** Work instruction **
Needed from the data below: every line from the one with "- Task: single point" up to and including the one with "- Starting moments: [7.0, 0.0] μB", repeated exactly and with nothing else.

== Data section
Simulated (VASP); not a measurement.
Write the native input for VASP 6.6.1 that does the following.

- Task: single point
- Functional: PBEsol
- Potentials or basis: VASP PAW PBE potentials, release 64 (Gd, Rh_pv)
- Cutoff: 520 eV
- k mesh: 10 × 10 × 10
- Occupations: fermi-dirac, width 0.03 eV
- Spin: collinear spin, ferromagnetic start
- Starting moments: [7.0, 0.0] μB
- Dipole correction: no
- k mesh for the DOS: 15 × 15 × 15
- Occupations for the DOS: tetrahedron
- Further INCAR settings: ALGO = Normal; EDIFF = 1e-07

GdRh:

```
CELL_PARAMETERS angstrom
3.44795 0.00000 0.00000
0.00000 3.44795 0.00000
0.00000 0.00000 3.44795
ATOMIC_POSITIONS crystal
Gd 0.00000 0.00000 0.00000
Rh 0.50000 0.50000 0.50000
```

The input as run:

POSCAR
====

** Answer section **
- Task: single point
- Functional: PBEsol
- Potentials or basis: VASP PAW PBE potentials, release 64 (Gd, Rh_pv)
- Cutoff: 520 eV
- k mesh: 10 × 10 × 10
- Occupations: fermi-dirac, width 0.03 eV
- Spin: collinear spin, ferromagnetic start
- Starting moments: [7.0, 0.0] μB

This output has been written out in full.